● ● ● ● ●
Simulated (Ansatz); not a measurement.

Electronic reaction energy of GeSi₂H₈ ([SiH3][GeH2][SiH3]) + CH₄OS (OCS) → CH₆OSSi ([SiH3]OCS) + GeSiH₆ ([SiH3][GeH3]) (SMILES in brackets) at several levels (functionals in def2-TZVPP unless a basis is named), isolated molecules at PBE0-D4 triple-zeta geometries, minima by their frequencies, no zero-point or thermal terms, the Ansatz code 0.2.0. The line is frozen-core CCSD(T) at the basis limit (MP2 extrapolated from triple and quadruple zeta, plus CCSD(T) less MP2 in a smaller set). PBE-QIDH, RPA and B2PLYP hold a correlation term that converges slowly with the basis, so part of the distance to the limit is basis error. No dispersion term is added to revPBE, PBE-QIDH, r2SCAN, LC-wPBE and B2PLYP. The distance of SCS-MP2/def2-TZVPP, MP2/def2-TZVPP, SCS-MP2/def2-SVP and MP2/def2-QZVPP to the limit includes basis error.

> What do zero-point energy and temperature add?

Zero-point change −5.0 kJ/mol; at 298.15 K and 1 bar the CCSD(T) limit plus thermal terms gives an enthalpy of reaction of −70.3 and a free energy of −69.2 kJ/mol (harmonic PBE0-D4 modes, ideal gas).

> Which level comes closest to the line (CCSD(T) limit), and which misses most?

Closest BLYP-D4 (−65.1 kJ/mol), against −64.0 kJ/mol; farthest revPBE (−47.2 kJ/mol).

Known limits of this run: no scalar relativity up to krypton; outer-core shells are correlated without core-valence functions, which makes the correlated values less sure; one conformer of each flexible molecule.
● ● ● ● ●

> [ACTION ITEM] Copy out only the lines running from the beginning of the data to the line with "Closest BLYP-D4 (−65.1", both ends included.

> [RESPONSE BOX]
Simulated (Ansatz); not a measurement.

Electronic reaction energy of GeSi₂H₈ ([SiH3][GeH2][SiH3]) + CH₄OS (OCS) → CH₆OSSi ([SiH3]OCS) + GeSiH₆ ([SiH3][GeH3]) (SMILES in brackets) at several levels (functionals in def2-TZVPP unless a basis is named), isolated molecules at PBE0-D4 triple-zeta geometries, minima by their frequencies, no zero-point or thermal terms, the Ansatz code 0.2.0. The line is frozen-core CCSD(T) at the basis limit (MP2 extrapolated from triple and quadruple zeta, plus CCSD(T) less MP2 in a smaller set). PBE-QIDH, RPA and B2PLYP hold a correlation term that converges slowly with the basis, so part of the distance to the limit is basis error. No dispersion term is added to revPBE, PBE-QIDH, r2SCAN, LC-wPBE and B2PLYP. The distance of SCS-MP2/def2-TZVPP, MP2/def2-TZVPP, SCS-MP2/def2-SVP and MP2/def2-QZVPP to the limit includes basis error.

> What do zero-point energy and temperature add?

Zero-point change −5.0 kJ/mol; at 298.15 K and 1 bar the CCSD(T) limit plus thermal terms gives an enthalpy of reaction of −70.3 and a free energy of −69.2 kJ/mol (harmonic PBE0-D4 modes, ideal gas).

> Which level comes closest to the line (CCSD(T) limit), and which misses most?

Closest BLYP-D4 (−65.1 kJ/mol), against −64.0 kJ/mol; farthest revPBE (−47.2 kJ/mol).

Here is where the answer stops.